--- DATA RECORDS Enclosed Below ---

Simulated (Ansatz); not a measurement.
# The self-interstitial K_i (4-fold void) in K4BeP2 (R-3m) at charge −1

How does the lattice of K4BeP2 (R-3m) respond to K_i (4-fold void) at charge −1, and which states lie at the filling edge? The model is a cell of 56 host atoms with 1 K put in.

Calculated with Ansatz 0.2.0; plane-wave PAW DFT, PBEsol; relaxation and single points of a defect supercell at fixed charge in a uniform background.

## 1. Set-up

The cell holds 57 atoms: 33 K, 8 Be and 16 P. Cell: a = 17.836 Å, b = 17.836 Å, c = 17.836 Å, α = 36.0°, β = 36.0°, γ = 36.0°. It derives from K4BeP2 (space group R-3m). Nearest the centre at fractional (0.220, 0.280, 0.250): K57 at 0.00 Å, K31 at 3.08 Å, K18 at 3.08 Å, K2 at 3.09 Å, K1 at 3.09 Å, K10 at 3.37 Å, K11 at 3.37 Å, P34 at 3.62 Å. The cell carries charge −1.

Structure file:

--- End of Enclosed DATA RECORDS ---

WORK REQUEST: Restate exactly the records above from their first line through the line that holds "How does the", please, including both and leaving out all others.

ANSWER BOX:
Simulated (Ansatz); not a measurement.
# The self-interstitial K_i (4-fold void) in K4BeP2 (R-3m) at charge −1

How does the lattice of K4BeP2 (R-3m) respond to K_i (4-fold void) at charge −1, and which states lie at the filling edge? The model is a cell of 56 host atoms with 1 K put in.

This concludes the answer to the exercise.